- **Study material**
• • • • •

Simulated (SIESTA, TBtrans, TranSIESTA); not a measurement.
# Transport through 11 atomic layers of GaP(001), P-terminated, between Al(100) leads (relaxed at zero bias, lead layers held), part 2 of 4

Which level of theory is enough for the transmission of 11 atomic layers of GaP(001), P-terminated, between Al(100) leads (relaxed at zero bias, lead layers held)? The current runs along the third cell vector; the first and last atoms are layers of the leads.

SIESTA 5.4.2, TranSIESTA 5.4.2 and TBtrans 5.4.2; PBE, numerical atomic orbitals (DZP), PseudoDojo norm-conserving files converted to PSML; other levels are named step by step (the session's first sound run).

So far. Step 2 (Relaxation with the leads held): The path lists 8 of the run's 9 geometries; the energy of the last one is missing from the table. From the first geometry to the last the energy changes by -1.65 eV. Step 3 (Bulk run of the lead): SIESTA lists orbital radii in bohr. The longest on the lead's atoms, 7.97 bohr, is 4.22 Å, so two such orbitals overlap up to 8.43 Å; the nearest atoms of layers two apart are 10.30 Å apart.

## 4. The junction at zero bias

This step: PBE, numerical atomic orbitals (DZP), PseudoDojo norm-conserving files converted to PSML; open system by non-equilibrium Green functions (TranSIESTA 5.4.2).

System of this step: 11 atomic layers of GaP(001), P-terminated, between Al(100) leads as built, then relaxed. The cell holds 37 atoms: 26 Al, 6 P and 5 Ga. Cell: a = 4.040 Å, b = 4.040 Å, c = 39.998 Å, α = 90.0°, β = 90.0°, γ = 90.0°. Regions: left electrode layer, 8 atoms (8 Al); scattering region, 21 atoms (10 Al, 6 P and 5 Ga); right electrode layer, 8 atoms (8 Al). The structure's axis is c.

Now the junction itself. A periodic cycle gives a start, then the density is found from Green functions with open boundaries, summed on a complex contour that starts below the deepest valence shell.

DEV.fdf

• • • • •

- **Assigned task**
Everything in the material above from the line that has "System of this" through the line that has "Now the junction" must be duplicated exactly, with no other lines given.

- **Answer box**
System of this step: 11 atomic layers of GaP(001), P-terminated, between Al(100) leads as built, then relaxed. The cell holds 37 atoms: 26 Al, 6 P and 5 Ga. Cell: a = 4.040 Å, b = 4.040 Å, c = 39.998 Å, α = 90.0°, β = 90.0°, γ = 90.0°. Regions: left electrode layer, 8 atoms (8 Al); scattering region, 21 atoms (10 Al, 6 P and 5 Ga); right electrode layer, 8 atoms (8 Al). The structure's axis is c.

Now the junction itself. A periodic cycle gives a start, then the density is found from Green functions with open boundaries, summed on a complex contour that starts below the deepest valence shell.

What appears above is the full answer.